### Exercise
A complete and exact copy of the data below is the task.

====== Supplied records ======

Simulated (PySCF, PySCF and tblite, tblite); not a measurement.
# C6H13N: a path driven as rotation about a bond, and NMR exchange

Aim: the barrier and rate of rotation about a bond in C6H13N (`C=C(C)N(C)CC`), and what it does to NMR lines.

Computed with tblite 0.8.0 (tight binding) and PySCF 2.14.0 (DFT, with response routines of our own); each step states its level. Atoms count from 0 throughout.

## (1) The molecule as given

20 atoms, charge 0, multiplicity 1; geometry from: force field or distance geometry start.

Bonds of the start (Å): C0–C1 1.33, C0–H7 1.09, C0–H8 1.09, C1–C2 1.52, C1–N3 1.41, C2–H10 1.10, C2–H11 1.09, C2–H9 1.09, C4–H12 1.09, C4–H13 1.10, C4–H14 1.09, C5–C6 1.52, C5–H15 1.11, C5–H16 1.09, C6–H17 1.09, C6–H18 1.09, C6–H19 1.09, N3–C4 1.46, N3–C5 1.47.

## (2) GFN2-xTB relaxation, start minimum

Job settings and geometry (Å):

======

### Task answer
Simulated (PySCF, PySCF and tblite, tblite); not a measurement.
# C6H13N: a path driven as rotation about a bond, and NMR exchange

Aim: the barrier and rate of rotation about a bond in C6H13N (`C=C(C)N(C)CC`), and what it does to NMR lines.

Computed with tblite 0.8.0 (tight binding) and PySCF 2.14.0 (DFT, with response routines of our own); each step states its level. Atoms count from 0 throughout.

## (1) The molecule as given

20 atoms, charge 0, multiplicity 1; geometry from: force field or distance geometry start.

Bonds of the start (Å): C0–C1 1.33, C0–H7 1.09, C0–H8 1.09, C1–C2 1.52, C1–N3 1.41, C2–H10 1.10, C2–H11 1.09, C2–H9 1.09, C4–H12 1.09, C4–H13 1.10, C4–H14 1.09, C5–C6 1.52, C5–H15 1.11, C5–H16 1.09, C6–H17 1.09, C6–H18 1.09, C6–H19 1.09, N3–C4 1.46, N3–C5 1.47.

## (2) GFN2-xTB relaxation, start minimum

Job settings and geometry (Å):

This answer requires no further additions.